==============================

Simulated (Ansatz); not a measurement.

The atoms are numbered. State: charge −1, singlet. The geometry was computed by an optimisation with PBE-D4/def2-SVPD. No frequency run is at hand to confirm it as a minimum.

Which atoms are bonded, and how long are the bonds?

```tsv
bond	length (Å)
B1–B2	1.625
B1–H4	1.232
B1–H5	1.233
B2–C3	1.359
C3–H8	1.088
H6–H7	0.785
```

==============================

From the first line of the listing above through the line that contains "The atoms are", retype every line exactly, and write nothing else.

Simulated (Ansatz); not a measurement.

The atoms are numbered. State: charge −1, singlet. The geometry was computed by an optimisation with PBE-D4/def2-SVPD. No frequency run is at hand to confirm it as a minimum.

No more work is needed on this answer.